══ Recorded data

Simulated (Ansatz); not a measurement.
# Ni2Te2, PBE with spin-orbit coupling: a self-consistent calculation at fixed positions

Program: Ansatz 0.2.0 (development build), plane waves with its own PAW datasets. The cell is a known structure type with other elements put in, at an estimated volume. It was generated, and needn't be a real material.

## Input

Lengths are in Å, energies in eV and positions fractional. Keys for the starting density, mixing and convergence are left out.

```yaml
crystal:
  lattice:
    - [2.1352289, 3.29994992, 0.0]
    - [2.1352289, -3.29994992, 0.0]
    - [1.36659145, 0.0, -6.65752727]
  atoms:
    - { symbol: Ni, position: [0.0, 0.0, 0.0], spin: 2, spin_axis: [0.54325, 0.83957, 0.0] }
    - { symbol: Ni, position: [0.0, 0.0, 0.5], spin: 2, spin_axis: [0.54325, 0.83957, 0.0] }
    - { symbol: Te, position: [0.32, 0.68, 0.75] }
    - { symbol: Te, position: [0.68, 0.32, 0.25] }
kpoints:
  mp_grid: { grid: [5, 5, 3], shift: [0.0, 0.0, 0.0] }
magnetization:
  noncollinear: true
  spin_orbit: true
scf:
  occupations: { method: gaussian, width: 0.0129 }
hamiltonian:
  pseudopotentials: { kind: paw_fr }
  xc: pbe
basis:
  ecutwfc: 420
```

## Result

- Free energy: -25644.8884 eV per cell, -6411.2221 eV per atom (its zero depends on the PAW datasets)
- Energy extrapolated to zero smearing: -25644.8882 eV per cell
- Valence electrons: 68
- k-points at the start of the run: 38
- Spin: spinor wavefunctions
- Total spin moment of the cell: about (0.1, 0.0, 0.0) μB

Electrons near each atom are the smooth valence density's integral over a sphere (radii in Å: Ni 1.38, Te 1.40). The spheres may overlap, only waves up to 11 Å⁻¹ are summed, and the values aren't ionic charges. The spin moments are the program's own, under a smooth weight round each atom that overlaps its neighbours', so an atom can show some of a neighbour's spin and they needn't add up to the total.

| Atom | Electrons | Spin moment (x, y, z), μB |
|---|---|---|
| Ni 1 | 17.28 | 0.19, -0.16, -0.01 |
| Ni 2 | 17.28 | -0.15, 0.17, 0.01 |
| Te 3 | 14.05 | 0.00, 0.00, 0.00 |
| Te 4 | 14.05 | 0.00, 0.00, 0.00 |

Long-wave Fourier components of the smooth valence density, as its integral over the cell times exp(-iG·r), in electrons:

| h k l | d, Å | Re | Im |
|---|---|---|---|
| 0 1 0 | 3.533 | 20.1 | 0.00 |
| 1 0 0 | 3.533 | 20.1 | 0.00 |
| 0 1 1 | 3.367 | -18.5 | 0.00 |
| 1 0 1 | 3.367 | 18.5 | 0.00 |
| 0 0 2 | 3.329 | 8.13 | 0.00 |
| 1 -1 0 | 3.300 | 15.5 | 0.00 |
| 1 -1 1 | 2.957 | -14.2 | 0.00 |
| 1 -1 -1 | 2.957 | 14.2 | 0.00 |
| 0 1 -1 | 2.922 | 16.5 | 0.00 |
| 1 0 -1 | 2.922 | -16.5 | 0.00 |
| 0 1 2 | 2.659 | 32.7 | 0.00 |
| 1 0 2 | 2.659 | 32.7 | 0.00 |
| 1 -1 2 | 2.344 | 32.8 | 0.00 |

════

■ Exercise:
Within the material above, output exactly the lines from the one with "(x, y, z), μB |" through the one with "4 | 14.05 | 0.00, 0.00, 0.00 |", end lines included, and nothing besides.

■ Exercise answer:
| Atom | Electrons | Spin moment (x, y, z), μB |
|---|---|---|
| Ni 1 | 17.28 | 0.19, -0.16, -0.01 |
| Ni 2 | 17.28 | -0.15, 0.17, 0.01 |
| Te 3 | 14.05 | 0.00, 0.00, 0.00 |
| Te 4 | 14.05 | 0.00, 0.00, 0.00 |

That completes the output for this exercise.